━━━━━━━━

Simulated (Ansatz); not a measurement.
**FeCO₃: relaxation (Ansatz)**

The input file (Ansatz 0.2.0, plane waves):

━━━━━━━━

• [ACTION ITEM]
Please repeat the material exactly as it appears above.

• [YOUR RESPONSE]
Simulated (Ansatz); not a measurement.
**FeCO₃: relaxation (Ansatz)**

The input file (Ansatz 0.2.0, plane waves):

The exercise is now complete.